Assignment: Repeat the records. Match each character exactly.

Source material:
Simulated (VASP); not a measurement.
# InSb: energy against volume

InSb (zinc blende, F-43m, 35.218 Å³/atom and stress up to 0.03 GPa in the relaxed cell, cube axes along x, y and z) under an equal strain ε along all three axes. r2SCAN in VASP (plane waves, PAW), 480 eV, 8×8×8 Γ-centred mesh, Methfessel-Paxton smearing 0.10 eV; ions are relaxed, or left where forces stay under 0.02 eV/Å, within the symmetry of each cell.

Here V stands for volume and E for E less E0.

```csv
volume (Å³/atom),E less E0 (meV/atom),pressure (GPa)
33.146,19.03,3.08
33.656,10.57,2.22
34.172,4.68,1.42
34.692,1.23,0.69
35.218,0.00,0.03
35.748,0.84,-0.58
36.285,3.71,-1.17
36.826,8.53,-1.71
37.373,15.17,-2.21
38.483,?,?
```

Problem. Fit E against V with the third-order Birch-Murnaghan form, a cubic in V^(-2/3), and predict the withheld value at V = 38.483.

Exercise answer:
Simulated (VASP); not a measurement.
# InSb: energy against volume

InSb (zinc blende, F-43m, 35.218 Å³/atom and stress up to 0.03 GPa in the relaxed cell, cube axes along x, y and z) under an equal strain ε along all three axes. r2SCAN in VASP (plane waves, PAW), 480 eV, 8×8×8 Γ-centred mesh, Methfessel-Paxton smearing 0.10 eV; ions are relaxed, or left where forces stay under 0.02 eV/Å, within the symmetry of each cell.

Here V stands for volume and E for E less E0.

```csv
volume (Å³/atom),E less E0 (meV/atom),pressure (GPa)
33.146,19.03,3.08
33.656,10.57,2.22
34.172,4.68,1.42
34.692,1.23,0.69
35.218,0.00,0.03
35.748,0.84,-0.58
36.285,3.71,-1.17
36.826,8.53,-1.71
37.373,15.17,-2.21
38.483,?,?
```

Problem. Fit E against V with the third-order Birch-Murnaghan form, a cubic in V^(-2/3), and predict the withheld value at V = 38.483.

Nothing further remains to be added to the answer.